######

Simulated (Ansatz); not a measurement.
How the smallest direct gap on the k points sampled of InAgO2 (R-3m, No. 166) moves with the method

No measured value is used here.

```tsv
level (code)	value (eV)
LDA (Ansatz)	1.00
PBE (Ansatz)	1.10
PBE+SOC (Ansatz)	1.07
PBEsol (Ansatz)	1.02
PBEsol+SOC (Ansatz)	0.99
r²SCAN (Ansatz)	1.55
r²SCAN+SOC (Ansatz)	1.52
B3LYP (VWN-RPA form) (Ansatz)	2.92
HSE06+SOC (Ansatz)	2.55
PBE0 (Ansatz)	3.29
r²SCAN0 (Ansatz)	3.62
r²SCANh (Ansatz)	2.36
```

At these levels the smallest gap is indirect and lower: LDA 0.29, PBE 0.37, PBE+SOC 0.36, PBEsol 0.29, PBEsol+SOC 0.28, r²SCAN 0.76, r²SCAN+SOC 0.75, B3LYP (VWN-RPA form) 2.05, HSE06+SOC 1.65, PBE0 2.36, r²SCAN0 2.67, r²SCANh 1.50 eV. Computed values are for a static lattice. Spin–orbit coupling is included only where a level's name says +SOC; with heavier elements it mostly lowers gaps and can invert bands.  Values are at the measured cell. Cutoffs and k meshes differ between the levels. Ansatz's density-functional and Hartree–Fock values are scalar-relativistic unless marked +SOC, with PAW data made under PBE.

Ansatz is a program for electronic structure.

######

## REQUIRED ACTION
Word for word, please print every line from the beginning of the records to the line bearing "At these levels", counting both ends and stopping there.

## TASK ANSWER
Simulated (Ansatz); not a measurement.
How the smallest direct gap on the k points sampled of InAgO2 (R-3m, No. 166) moves with the method

No measured value is used here.

```tsv
level (code)	value (eV)
LDA (Ansatz)	1.00
PBE (Ansatz)	1.10
PBE+SOC (Ansatz)	1.07
PBEsol (Ansatz)	1.02
PBEsol+SOC (Ansatz)	0.99
r²SCAN (Ansatz)	1.55
r²SCAN+SOC (Ansatz)	1.52
B3LYP (VWN-RPA form) (Ansatz)	2.92
HSE06+SOC (Ansatz)	2.55
PBE0 (Ansatz)	3.29
r²SCAN0 (Ansatz)	3.62
r²SCANh (Ansatz)	2.36
```

At these levels the smallest gap is indirect and lower: LDA 0.29, PBE 0.37, PBE+SOC 0.36, PBEsol 0.29, PBEsol+SOC 0.28, r²SCAN 0.76, r²SCAN+SOC 0.75, B3LYP (VWN-RPA form) 2.05, HSE06+SOC 1.65, PBE0 2.36, r²SCAN0 2.67, r²SCANh 1.50 eV. Computed values are for a static lattice. Spin–orbit coupling is included only where a level's name says +SOC; with heavier elements it mostly lowers gaps and can invert bands.  Values are at the measured cell. Cutoffs and k meshes differ between the levels. Ansatz's density-functional and Hartree–Fock values are scalar-relativistic unless marked +SOC, with PAW data made under PBE.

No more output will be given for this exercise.